[Exercise]
Your task is to write out the complete listing exactly as it is shown.

** Opening Exercise data block **

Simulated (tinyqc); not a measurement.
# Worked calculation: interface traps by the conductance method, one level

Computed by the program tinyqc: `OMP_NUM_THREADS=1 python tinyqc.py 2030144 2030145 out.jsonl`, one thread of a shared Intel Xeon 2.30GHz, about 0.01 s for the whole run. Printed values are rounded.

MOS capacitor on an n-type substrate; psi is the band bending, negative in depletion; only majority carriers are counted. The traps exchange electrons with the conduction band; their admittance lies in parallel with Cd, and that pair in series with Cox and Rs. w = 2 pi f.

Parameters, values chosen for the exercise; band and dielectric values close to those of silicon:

** Closing Exercise data block **

[Answer box]
Simulated (tinyqc); not a measurement.
# Worked calculation: interface traps by the conductance method, one level

Computed by the program tinyqc: `OMP_NUM_THREADS=1 python tinyqc.py 2030144 2030145 out.jsonl`, one thread of a shared Intel Xeon 2.30GHz, about 0.01 s for the whole run. Printed values are rounded.

MOS capacitor on an n-type substrate; psi is the band bending, negative in depletion; only majority carriers are counted. The traps exchange electrons with the conduction band; their admittance lies in parallel with Cd, and that pair in series with Cox and Rs. w = 2 pi f.

Parameters, values chosen for the exercise; band and dielectric values close to those of silicon:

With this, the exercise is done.